**RECORD SET**
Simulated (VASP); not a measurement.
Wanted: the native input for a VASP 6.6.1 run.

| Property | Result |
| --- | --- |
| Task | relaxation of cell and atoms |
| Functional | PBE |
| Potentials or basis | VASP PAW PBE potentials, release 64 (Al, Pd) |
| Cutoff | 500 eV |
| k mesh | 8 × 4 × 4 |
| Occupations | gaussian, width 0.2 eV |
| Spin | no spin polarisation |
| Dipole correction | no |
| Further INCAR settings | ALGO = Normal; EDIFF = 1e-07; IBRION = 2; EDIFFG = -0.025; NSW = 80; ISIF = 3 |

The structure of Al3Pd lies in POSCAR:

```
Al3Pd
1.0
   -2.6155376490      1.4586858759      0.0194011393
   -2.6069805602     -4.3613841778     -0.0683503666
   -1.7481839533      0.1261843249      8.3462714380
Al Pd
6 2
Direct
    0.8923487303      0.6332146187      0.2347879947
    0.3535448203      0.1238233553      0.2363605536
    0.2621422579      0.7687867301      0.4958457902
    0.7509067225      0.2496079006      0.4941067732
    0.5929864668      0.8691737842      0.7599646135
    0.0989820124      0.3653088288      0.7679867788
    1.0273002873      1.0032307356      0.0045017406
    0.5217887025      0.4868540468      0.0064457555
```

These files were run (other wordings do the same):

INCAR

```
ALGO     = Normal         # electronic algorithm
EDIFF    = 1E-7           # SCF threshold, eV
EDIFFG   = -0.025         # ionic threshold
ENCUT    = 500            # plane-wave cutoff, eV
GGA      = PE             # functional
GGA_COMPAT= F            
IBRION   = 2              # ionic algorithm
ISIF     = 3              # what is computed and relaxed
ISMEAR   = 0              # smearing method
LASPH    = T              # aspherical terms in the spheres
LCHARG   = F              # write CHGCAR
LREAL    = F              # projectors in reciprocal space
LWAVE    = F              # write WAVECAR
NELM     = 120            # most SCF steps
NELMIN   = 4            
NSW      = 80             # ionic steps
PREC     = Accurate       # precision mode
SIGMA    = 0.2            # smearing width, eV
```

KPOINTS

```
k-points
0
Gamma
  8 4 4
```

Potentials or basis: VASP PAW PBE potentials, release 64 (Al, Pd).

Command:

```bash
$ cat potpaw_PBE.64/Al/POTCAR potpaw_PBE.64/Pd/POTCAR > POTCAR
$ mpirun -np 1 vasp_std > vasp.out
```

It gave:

**REQUIRED ACTION**
Retype the entries exactly from the first line, stopping after the line with "mesh | 8 × 4 × 4 |".

**ANSWER SECTION**
Simulated (VASP); not a measurement.
Wanted: the native input for a VASP 6.6.1 run.

| Property | Result |
| --- | --- |
| Task | relaxation of cell and atoms |
| Functional | PBE |
| Potentials or basis | VASP PAW PBE potentials, release 64 (Al, Pd) |
| Cutoff | 500 eV |
| k mesh | 8 × 4 × 4 |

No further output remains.